**Source material**
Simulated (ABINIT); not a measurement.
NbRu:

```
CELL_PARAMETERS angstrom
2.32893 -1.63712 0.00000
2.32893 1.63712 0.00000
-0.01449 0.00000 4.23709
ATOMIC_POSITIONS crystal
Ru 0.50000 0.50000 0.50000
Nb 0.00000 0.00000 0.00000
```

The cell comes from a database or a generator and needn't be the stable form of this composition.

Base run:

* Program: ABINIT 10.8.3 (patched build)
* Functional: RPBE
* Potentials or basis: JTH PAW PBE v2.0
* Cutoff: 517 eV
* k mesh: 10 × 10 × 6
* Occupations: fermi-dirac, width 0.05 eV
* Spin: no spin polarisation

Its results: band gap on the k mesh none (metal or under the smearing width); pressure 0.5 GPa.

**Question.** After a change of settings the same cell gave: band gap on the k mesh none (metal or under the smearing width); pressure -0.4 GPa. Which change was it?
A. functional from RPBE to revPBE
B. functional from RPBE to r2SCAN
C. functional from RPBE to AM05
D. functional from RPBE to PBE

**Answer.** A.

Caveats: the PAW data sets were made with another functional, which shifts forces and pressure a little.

**Brief**
Transcribe the records above exactly, beginning at the line that contains "10 × 10 × 6" and ending with the line that contains "B. functional from RPBE to r2SCAN", both included, and nothing else.

**Written reply**
* k mesh: 10 × 10 × 6
* Occupations: fermi-dirac, width 0.05 eV
* Spin: no spin polarisation

Its results: band gap on the k mesh none (metal or under the smearing width); pressure 0.5 GPa.

**Question.** After a change of settings the same cell gave: band gap on the k mesh none (metal or under the smearing width); pressure -0.4 GPa. Which change was it?
A. functional from RPBE to revPBE
B. functional from RPBE to r2SCAN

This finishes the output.